○ ○ ○ ○ ○ ○ ○

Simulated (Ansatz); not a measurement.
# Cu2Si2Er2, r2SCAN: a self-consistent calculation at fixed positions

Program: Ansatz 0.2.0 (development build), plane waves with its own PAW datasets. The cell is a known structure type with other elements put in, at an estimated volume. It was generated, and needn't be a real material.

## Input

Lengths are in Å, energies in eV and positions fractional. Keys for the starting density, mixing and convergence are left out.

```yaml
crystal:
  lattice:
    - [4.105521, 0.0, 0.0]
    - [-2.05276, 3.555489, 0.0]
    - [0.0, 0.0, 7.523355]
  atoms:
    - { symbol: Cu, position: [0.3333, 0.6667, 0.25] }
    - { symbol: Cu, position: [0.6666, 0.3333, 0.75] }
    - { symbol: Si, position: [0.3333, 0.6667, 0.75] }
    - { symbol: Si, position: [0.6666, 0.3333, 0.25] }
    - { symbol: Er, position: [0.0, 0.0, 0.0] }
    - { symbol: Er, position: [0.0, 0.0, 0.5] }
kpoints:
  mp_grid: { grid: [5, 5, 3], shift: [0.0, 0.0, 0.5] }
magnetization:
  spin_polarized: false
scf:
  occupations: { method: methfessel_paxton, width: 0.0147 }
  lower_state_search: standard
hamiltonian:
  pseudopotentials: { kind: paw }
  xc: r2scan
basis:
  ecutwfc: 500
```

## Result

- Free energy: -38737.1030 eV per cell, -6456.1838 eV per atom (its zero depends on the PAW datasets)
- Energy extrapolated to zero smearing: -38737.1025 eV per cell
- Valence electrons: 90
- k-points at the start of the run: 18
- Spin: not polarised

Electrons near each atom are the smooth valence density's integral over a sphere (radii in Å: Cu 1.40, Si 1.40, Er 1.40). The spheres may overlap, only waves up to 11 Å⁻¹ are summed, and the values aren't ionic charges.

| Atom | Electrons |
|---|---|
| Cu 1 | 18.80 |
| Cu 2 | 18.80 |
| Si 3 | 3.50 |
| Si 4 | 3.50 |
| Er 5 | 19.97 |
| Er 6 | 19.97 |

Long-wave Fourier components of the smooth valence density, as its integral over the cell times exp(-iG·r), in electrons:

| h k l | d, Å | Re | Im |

○ ○ ○ ○ ○ ○ ○

• **REQUIRED ACTION**
Beginning at the line with "6 | 19.97 |" and stopping after the line with "Long-wave Fourier components", please write out every line of the data above exactly and nothing else.

• **WORKED SOLUTION**
| Er 6 | 19.97 |

Long-wave Fourier components of the smooth valence density, as its integral over the cell times exp(-iG·r), in electrons:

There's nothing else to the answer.